Work order: From the first line to the last, restate the data word for word.

Material shown:
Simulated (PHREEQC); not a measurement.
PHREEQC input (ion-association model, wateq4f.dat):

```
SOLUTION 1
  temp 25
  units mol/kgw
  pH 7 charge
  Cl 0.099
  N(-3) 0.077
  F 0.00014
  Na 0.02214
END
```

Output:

Task answer:
Simulated (PHREEQC); not a measurement.
PHREEQC input (ion-association model, wateq4f.dat):

```
SOLUTION 1
  temp 25
  units mol/kgw
  pH 7 charge
  Cl 0.099
  N(-3) 0.077
  F 0.00014
  Na 0.02214
END
```

Output:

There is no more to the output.